(Work instruction):
Your task is to transcribe the data in full.

(Record extracts):
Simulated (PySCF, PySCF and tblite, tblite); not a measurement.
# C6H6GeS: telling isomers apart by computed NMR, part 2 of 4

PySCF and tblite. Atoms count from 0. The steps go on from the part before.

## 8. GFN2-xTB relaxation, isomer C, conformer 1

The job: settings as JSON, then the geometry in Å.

(Exercise response):
Simulated (PySCF, PySCF and tblite, tblite); not a measurement.
# C6H6GeS: telling isomers apart by computed NMR, part 2 of 4

PySCF and tblite. Atoms count from 0. The steps go on from the part before.

## 8. GFN2-xTB relaxation, isomer C, conformer 1

The job: settings as JSON, then the geometry in Å.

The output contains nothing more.